## Brief
Nothing in the records may be dropped or altered when you repeat them.

## Data records
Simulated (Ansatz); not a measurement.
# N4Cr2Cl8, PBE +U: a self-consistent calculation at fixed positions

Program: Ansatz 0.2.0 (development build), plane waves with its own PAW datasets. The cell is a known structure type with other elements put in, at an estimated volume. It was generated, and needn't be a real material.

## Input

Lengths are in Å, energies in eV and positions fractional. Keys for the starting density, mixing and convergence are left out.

## Answer space
Simulated (Ansatz); not a measurement.
# N4Cr2Cl8, PBE +U: a self-consistent calculation at fixed positions

Program: Ansatz 0.2.0 (development build), plane waves with its own PAW datasets. The cell is a known structure type with other elements put in, at an estimated volume. It was generated, and needn't be a real material.

## Input

Lengths are in Å, energies in eV and positions fractional. Keys for the starting density, mixing and convergence are left out.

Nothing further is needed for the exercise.